- [Assigned task]: Below are some records; return all of them exactly as they are.

============================================================
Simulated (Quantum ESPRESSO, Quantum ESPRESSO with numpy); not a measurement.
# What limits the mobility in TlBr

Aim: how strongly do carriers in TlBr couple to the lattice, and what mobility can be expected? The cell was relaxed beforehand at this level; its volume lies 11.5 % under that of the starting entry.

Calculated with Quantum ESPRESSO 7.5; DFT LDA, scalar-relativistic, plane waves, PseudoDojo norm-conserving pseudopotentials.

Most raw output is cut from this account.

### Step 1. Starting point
============================================================

- [Task solution]:
Simulated (Quantum ESPRESSO, Quantum ESPRESSO with numpy); not a measurement.
# What limits the mobility in TlBr

Aim: how strongly do carriers in TlBr couple to the lattice, and what mobility can be expected? The cell was relaxed beforehand at this level; its volume lies 11.5 % under that of the starting entry.

Calculated with Quantum ESPRESSO 7.5; DFT LDA, scalar-relativistic, plane waves, PseudoDojo norm-conserving pseudopotentials.

Most raw output is cut from this account.

### Step 1. Starting point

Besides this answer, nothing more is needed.